● **ASSIGNMENT**
Top to bottom, every record is to be copied word for word.

• • • • • • •

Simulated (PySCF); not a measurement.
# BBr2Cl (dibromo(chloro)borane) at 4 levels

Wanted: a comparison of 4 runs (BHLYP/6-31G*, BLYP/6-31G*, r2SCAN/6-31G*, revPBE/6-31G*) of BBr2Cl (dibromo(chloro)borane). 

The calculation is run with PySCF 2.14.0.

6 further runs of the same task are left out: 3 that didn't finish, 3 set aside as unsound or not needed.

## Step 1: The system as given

• • • • • • •

● **ANSWER SECTION**
Simulated (PySCF); not a measurement.
# BBr2Cl (dibromo(chloro)borane) at 4 levels

Wanted: a comparison of 4 runs (BHLYP/6-31G*, BLYP/6-31G*, r2SCAN/6-31G*, revPBE/6-31G*) of BBr2Cl (dibromo(chloro)borane). 

The calculation is run with PySCF 2.14.0.

6 further runs of the same task are left out: 3 that didn't finish, 3 set aside as unsound or not needed.

## Step 1: The system as given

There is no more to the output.